DATASET CONTENT →
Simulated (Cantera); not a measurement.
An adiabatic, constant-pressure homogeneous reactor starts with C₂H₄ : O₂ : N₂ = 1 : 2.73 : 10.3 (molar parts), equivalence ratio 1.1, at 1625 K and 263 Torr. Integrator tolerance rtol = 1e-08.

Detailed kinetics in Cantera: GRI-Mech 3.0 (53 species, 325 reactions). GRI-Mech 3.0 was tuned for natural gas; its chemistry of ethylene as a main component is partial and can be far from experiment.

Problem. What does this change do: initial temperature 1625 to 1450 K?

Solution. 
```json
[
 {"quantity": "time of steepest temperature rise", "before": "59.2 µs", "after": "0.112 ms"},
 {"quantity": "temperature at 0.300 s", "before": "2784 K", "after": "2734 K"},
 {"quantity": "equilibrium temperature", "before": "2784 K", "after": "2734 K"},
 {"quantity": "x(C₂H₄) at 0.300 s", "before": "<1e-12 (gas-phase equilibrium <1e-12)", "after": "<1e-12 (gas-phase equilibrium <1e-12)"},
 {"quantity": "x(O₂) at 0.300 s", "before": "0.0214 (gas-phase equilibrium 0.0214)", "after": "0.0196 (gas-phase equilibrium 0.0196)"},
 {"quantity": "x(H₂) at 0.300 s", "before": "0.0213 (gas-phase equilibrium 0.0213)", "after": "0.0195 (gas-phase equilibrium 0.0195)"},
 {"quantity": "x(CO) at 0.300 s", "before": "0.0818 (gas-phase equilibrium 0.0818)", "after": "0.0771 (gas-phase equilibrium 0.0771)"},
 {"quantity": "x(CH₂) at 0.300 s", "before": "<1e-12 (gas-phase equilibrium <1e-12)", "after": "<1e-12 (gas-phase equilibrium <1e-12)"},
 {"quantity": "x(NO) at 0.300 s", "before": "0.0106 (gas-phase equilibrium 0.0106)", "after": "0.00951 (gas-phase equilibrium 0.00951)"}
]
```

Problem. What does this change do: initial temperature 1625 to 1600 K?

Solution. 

WORK ORDER → Repeat, exactly and only, the lines from the beginning of the material through the line that contains "An adiabatic, constant-pressure".

WRITTEN RESPONSE →
Simulated (Cantera); not a measurement.
An adiabatic, constant-pressure homogeneous reactor starts with C₂H₄ : O₂ : N₂ = 1 : 2.73 : 10.3 (molar parts), equivalence ratio 1.1, at 1625 K and 263 Torr. Integrator tolerance rtol = 1e-08.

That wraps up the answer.